▸ **Information given**:
* * * * *
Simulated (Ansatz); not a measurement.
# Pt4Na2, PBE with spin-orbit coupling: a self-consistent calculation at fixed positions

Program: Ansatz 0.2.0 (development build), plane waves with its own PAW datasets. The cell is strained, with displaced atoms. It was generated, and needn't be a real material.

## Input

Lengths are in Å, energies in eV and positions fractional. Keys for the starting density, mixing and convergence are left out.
* * * * *

▸ **Work task**: The full data, repeated exactly, is the only acceptable output.

▸ **Answer area**:
Simulated (Ansatz); not a measurement.
# Pt4Na2, PBE with spin-orbit coupling: a self-consistent calculation at fixed positions

Program: Ansatz 0.2.0 (development build), plane waves with its own PAW datasets. The cell is strained, with displaced atoms. It was generated, and needn't be a real material.

## Input

Lengths are in Å, energies in eV and positions fractional. Keys for the starting density, mixing and convergence are left out.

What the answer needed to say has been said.